Give the data back exactly as it stands.

>>>

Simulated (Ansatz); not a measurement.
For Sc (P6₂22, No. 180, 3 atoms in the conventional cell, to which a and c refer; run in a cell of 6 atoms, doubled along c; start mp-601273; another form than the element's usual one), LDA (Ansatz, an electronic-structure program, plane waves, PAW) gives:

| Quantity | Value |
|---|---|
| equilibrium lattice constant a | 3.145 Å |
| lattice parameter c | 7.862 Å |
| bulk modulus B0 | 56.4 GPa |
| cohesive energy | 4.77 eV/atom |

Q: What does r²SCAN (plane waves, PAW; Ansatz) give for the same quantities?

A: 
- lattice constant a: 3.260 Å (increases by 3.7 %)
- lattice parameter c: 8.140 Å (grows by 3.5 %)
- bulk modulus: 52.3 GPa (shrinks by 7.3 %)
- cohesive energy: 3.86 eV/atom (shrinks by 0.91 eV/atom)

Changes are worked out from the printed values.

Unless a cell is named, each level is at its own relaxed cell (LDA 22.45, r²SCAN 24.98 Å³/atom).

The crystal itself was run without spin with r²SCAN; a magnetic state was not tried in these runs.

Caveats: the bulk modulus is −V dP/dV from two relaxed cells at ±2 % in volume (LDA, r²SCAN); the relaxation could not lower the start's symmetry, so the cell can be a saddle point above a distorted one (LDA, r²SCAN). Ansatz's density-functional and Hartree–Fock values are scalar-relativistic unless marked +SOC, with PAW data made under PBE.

<<<

→ EXERCISE RESPONSE
Simulated (Ansatz); not a measurement.
For Sc (P6₂22, No. 180, 3 atoms in the conventional cell, to which a and c refer; run in a cell of 6 atoms, doubled along c; start mp-601273; another form than the element's usual one), LDA (Ansatz, an electronic-structure program, plane waves, PAW) gives:

| Quantity | Value |
|---|---|
| equilibrium lattice constant a | 3.145 Å |
| lattice parameter c | 7.862 Å |
| bulk modulus B0 | 56.4 GPa |
| cohesive energy | 4.77 eV/atom |

Q: What does r²SCAN (plane waves, PAW; Ansatz) give for the same quantities?

A: 
- lattice constant a: 3.260 Å (increases by 3.7 %)
- lattice parameter c: 8.140 Å (grows by 3.5 %)
- bulk modulus: 52.3 GPa (shrinks by 7.3 %)
- cohesive energy: 3.86 eV/atom (shrinks by 0.91 eV/atom)

Changes are worked out from the printed values.

Unless a cell is named, each level is at its own relaxed cell (LDA 22.45, r²SCAN 24.98 Å³/atom).

The crystal itself was run without spin with r²SCAN; a magnetic state was not tried in these runs.

Caveats: the bulk modulus is −V dP/dV from two relaxed cells at ±2 % in volume (LDA, r²SCAN); the relaxation could not lower the start's symmetry, so the cell can be a saddle point above a distorted one (LDA, r²SCAN). Ansatz's density-functional and Hartree–Fock values are scalar-relativistic unless marked +SOC, with PAW data made under PBE.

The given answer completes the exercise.